## Activity
Reproduce the data exactly. Omit no record.

## Supplied material

● ● ● ●

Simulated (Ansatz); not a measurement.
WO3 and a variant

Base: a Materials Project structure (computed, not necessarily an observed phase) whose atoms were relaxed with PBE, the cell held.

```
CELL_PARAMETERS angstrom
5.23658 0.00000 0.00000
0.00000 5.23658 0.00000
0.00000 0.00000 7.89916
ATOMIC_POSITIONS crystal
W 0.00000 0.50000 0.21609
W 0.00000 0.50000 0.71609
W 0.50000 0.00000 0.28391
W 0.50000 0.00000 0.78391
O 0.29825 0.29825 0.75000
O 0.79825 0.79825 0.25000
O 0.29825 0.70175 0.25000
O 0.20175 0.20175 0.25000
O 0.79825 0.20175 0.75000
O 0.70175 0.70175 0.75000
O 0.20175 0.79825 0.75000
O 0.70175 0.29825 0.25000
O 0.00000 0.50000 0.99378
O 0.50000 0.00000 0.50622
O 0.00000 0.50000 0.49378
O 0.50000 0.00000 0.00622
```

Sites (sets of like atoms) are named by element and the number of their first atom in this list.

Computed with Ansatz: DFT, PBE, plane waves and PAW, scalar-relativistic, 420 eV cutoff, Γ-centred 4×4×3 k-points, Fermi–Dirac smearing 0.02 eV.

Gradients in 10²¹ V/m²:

● ● ● ●

## Written answer
Simulated (Ansatz); not a measurement.
WO3 and a variant

Base: a Materials Project structure (computed, not necessarily an observed phase) whose atoms were relaxed with PBE, the cell held.

```
CELL_PARAMETERS angstrom
5.23658 0.00000 0.00000
0.00000 5.23658 0.00000
0.00000 0.00000 7.89916
ATOMIC_POSITIONS crystal
W 0.00000 0.50000 0.21609
W 0.00000 0.50000 0.71609
W 0.50000 0.00000 0.28391
W 0.50000 0.00000 0.78391
O 0.29825 0.29825 0.75000
O 0.79825 0.79825 0.25000
O 0.29825 0.70175 0.25000
O 0.20175 0.20175 0.25000
O 0.79825 0.20175 0.75000
O 0.70175 0.70175 0.75000
O 0.20175 0.79825 0.75000
O 0.70175 0.29825 0.25000
O 0.00000 0.50000 0.99378
O 0.50000 0.00000 0.50622
O 0.00000 0.50000 0.49378
O 0.50000 0.00000 0.00622
```

Sites (sets of like atoms) are named by element and the number of their first atom in this list.

Computed with Ansatz: DFT, PBE, plane waves and PAW, scalar-relativistic, 420 eV cutoff, Γ-centred 4×4×3 k-points, Fermi–Dirac smearing 0.02 eV.

Gradients in 10²¹ V/m²:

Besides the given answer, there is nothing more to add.